*** Opening of Material shown ***

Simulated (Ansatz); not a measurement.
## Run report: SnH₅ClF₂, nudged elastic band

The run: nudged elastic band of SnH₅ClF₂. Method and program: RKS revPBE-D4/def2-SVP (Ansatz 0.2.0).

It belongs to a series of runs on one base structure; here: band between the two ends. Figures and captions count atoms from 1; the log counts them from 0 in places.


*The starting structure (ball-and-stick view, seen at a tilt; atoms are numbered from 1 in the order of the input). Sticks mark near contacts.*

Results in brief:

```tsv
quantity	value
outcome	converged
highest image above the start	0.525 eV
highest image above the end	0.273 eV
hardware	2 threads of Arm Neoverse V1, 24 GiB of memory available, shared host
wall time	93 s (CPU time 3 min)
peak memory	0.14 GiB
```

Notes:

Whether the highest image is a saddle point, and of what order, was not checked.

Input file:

*** Close of Material shown ***

=== Work order ===
Print only the lines that run from the start of the listing to the line bearing "It belongs to"; please keep the first line and that last one, exactly as they appear.

=== Your response ===
Simulated (Ansatz); not a measurement.
## Run report: SnH₅ClF₂, nudged elastic band

The run: nudged elastic band of SnH₅ClF₂. Method and program: RKS revPBE-D4/def2-SVP (Ansatz 0.2.0).

It belongs to a series of runs on one base structure; here: band between the two ends. Figures and captions count atoms from 1; the log counts them from 0 in places.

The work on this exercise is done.